■ ■ ■

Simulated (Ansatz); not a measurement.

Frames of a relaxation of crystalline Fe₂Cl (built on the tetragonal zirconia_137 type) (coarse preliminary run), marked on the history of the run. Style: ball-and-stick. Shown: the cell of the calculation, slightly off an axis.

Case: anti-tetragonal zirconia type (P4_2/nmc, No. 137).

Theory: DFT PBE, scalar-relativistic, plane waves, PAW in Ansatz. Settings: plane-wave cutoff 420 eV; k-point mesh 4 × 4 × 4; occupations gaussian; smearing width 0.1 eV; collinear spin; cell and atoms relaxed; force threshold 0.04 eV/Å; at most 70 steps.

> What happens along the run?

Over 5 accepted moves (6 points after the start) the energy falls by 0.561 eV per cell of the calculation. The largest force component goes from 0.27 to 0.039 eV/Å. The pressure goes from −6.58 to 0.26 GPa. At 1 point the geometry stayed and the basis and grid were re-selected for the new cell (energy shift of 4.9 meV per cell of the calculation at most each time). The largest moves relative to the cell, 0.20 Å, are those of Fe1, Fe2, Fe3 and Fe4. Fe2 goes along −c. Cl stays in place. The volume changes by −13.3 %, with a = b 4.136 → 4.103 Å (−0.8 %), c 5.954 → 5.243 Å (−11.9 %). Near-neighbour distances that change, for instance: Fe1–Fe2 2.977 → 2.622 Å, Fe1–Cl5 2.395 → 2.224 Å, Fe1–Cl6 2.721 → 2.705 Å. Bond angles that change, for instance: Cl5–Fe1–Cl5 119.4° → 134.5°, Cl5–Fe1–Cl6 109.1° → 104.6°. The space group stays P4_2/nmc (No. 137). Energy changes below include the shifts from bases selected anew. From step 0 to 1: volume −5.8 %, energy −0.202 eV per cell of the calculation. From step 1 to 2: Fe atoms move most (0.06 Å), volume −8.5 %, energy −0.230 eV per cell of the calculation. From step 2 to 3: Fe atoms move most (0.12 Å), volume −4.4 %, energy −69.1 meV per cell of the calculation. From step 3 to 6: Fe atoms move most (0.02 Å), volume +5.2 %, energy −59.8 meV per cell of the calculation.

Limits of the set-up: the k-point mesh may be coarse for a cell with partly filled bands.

■ ■ ■

* _REQUIRED ACTION_: Your response should be the lines above from the first to the one containing "Case: anti-tetragonal zirconia", inclusive, each given exactly.

* _EXERCISE RESPONSE_:
Simulated (Ansatz); not a measurement.

Frames of a relaxation of crystalline Fe₂Cl (built on the tetragonal zirconia_137 type) (coarse preliminary run), marked on the history of the run. Style: ball-and-stick. Shown: the cell of the calculation, slightly off an axis.

Case: anti-tetragonal zirconia type (P4_2/nmc, No. 137).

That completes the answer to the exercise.